Work item | Restate the listing in full, keeping every word as it is.

Dataset entries |

*** Begin section ***

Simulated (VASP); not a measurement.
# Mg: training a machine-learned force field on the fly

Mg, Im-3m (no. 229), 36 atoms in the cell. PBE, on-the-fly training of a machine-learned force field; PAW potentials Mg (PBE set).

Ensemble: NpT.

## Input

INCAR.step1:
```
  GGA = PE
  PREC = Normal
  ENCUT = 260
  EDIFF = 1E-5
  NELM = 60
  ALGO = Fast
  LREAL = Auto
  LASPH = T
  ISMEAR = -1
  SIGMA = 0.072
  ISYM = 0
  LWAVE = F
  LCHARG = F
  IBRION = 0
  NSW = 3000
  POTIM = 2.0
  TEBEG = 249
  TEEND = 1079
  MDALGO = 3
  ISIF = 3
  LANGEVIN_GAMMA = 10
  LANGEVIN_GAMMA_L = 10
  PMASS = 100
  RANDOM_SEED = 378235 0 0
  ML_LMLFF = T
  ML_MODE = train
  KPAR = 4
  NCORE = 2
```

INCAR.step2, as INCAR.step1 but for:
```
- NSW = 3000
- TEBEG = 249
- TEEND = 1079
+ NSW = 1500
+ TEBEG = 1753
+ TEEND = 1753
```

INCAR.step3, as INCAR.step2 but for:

*** End section ***

Task solution |
Simulated (VASP); not a measurement.
# Mg: training a machine-learned force field on the fly

Mg, Im-3m (no. 229), 36 atoms in the cell. PBE, on-the-fly training of a machine-learned force field; PAW potentials Mg (PBE set).

Ensemble: NpT.

## Input

INCAR.step1:
```
  GGA = PE
  PREC = Normal
  ENCUT = 260
  EDIFF = 1E-5
  NELM = 60
  ALGO = Fast
  LREAL = Auto
  LASPH = T
  ISMEAR = -1
  SIGMA = 0.072
  ISYM = 0
  LWAVE = F
  LCHARG = F
  IBRION = 0
  NSW = 3000
  POTIM = 2.0
  TEBEG = 249
  TEEND = 1079
  MDALGO = 3
  ISIF = 3
  LANGEVIN_GAMMA = 10
  LANGEVIN_GAMMA_L = 10
  PMASS = 100
  RANDOM_SEED = 378235 0 0
  ML_LMLFF = T
  ML_MODE = train
  KPAR = 4
  NCORE = 2
```

INCAR.step2, as INCAR.step1 but for:
```
- NSW = 3000
- TEBEG = 249
- TEEND = 1079
+ NSW = 1500
+ TEBEG = 1753
+ TEEND = 1753
```

INCAR.step3, as INCAR.step2 but for:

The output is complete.